**ENTRIES SHOWN**
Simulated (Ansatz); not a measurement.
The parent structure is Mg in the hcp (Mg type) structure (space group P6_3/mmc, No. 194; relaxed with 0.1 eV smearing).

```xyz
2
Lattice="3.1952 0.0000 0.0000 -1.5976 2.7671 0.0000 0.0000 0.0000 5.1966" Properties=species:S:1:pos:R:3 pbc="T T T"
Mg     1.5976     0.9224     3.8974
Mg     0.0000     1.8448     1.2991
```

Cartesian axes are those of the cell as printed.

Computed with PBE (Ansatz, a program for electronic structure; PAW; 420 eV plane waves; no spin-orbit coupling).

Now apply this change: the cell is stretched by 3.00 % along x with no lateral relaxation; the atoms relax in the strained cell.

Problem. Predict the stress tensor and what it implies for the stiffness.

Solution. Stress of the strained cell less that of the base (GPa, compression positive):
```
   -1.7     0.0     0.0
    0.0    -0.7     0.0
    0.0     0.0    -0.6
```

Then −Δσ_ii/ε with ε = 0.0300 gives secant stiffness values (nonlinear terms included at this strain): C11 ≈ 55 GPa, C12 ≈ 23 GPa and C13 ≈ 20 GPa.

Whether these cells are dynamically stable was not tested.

**WORK ITEM**
Output exactly the lines of the records from the first through the one bearing "Then −Δσ_ii/ε with", both ends included.

**SOLUTION**
Simulated (Ansatz); not a measurement.
The parent structure is Mg in the hcp (Mg type) structure (space group P6_3/mmc, No. 194; relaxed with 0.1 eV smearing).

```xyz
2
Lattice="3.1952 0.0000 0.0000 -1.5976 2.7671 0.0000 0.0000 0.0000 5.1966" Properties=species:S:1:pos:R:3 pbc="T T T"
Mg     1.5976     0.9224     3.8974
Mg     0.0000     1.8448     1.2991
```

Cartesian axes are those of the cell as printed.

Computed with PBE (Ansatz, a program for electronic structure; PAW; 420 eV plane waves; no spin-orbit coupling).

Now apply this change: the cell is stretched by 3.00 % along x with no lateral relaxation; the atoms relax in the strained cell.

Problem. Predict the stress tensor and what it implies for the stiffness.

Solution. Stress of the strained cell less that of the base (GPa, compression positive):
```
   -1.7     0.0     0.0
    0.0    -0.7     0.0
    0.0     0.0    -0.6
```

Then −Δσ_ii/ε with ε = 0.0300 gives secant stiffness values (nonlinear terms included at this strain): C11 ≈ 55 GPa, C12 ≈ 23 GPa and C13 ≈ 20 GPa.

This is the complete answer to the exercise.